▬▬▬▬▬▬▬▬▬▬

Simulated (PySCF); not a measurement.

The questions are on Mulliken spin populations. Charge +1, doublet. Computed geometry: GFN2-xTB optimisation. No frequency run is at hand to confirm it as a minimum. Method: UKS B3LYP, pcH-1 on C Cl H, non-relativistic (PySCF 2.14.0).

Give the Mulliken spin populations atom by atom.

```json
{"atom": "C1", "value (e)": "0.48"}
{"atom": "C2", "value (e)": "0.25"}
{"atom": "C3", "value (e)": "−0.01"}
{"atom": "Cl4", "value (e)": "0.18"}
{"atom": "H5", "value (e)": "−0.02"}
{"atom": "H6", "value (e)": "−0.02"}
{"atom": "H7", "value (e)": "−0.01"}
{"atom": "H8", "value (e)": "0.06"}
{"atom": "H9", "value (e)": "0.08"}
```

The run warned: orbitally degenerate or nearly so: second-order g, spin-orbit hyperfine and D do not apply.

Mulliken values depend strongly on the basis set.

▬▬▬▬▬▬▬▬▬▬

(TASK ITEM):
Go through the records from the first line and copy each one exactly, ending after the line that contains "The questions are". Give nothing else.

(EXPECTED ANSWER):
Simulated (PySCF); not a measurement.

The questions are on Mulliken spin populations. Charge +1, doublet. Computed geometry: GFN2-xTB optimisation. No frequency run is at hand to confirm it as a minimum. Method: UKS B3LYP, pcH-1 on C Cl H, non-relativistic (PySCF 2.14.0).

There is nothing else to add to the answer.